§ **RAW DATA**:
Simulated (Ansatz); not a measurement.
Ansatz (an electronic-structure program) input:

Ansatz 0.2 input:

§ **ACTION ITEM**:
The lines above should be duplicated exactly.

§ **WRITTEN RESPONSE**:
Simulated (Ansatz); not a measurement.
Ansatz (an electronic-structure program) input:

Ansatz 0.2 input:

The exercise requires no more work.